Required action:
Output the opening lines of the records exactly. End with the line that contains "Consider the energy".

════════════════════

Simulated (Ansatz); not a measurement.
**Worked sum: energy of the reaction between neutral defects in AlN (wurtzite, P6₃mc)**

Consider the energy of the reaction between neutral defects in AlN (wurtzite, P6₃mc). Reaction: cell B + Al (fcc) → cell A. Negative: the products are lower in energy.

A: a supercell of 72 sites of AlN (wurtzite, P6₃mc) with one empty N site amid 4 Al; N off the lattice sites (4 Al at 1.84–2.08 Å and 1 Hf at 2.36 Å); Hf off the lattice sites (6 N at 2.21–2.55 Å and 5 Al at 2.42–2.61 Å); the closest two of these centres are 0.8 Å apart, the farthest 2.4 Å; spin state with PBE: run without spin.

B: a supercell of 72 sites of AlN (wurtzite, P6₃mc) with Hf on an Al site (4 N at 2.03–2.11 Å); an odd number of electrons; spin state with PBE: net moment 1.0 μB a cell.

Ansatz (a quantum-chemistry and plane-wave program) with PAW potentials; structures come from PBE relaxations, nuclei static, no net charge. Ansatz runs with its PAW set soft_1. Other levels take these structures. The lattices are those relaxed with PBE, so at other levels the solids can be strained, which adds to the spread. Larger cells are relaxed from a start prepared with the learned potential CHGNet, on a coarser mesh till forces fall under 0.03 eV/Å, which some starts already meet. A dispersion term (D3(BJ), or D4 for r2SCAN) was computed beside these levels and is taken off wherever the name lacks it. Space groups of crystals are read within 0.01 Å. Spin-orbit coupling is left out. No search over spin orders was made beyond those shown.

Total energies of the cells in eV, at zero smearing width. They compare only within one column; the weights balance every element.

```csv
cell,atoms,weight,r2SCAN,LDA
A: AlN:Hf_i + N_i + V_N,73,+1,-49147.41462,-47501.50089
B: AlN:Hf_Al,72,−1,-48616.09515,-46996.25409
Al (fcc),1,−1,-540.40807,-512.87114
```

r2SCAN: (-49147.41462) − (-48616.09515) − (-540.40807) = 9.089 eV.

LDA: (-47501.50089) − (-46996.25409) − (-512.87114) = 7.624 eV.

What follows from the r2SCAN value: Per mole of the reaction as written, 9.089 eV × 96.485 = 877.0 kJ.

════════════════════

Exercise output:
Simulated (Ansatz); not a measurement.
**Worked sum: energy of the reaction between neutral defects in AlN (wurtzite, P6₃mc)**

Consider the energy of the reaction between neutral defects in AlN (wurtzite, P6₃mc). Reaction: cell B + Al (fcc) → cell A. Negative: the products are lower in energy.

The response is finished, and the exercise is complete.